=== WORK REQUEST ===
Below are some records. Return exactly the lines from the one with "P₂H₂, 4 atoms: 2 phosphorus and 2 hydrogen." to the one with "of this geometry?**", and nothing else.

=== SUPPLIED MATERIAL ===
= Beginning of Section =

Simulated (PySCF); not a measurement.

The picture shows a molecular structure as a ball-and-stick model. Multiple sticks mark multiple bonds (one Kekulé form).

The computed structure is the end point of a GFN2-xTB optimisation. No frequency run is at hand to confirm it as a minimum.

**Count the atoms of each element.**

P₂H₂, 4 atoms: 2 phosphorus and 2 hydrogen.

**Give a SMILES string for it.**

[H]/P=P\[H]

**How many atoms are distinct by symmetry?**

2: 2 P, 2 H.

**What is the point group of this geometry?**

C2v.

= End of Section =

=== PROBLEM SOLUTION ===
P₂H₂, 4 atoms: 2 phosphorus and 2 hydrogen.

**Give a SMILES string for it.**

[H]/P=P\[H]

**How many atoms are distinct by symmetry?**

2: 2 P, 2 H.

**What is the point group of this geometry?**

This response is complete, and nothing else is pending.